----------

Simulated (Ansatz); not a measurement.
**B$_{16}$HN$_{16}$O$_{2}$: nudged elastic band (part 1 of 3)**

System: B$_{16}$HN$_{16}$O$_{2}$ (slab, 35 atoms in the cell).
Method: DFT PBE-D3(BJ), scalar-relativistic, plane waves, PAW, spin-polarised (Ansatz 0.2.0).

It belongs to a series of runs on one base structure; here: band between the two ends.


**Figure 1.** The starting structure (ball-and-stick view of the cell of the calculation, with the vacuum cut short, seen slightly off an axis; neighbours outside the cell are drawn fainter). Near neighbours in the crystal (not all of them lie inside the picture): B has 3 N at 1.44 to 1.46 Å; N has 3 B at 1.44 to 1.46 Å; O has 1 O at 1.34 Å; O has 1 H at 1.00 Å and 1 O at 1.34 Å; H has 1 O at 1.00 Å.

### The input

----------

■ **Work item**: Return a word-for-word copy of the lines from the beginning of the listing to the line holding "O at 1.00 Å.", both kept.

■ **Answer space**:
Simulated (Ansatz); not a measurement.
**B$_{16}$HN$_{16}$O$_{2}$: nudged elastic band (part 1 of 3)**

System: B$_{16}$HN$_{16}$O$_{2}$ (slab, 35 atoms in the cell).
Method: DFT PBE-D3(BJ), scalar-relativistic, plane waves, PAW, spin-polarised (Ansatz 0.2.0).

It belongs to a series of runs on one base structure; here: band between the two ends.


**Figure 1.** The starting structure (ball-and-stick view of the cell of the calculation, with the vacuum cut short, seen slightly off an axis; neighbours outside the cell are drawn fainter). Near neighbours in the crystal (not all of them lie inside the picture): B has 3 N at 1.44 to 1.46 Å; N has 3 B at 1.44 to 1.46 Å; O has 1 O at 1.34 Å; O has 1 H at 1.00 Å and 1 O at 1.34 Å; H has 1 O at 1.00 Å.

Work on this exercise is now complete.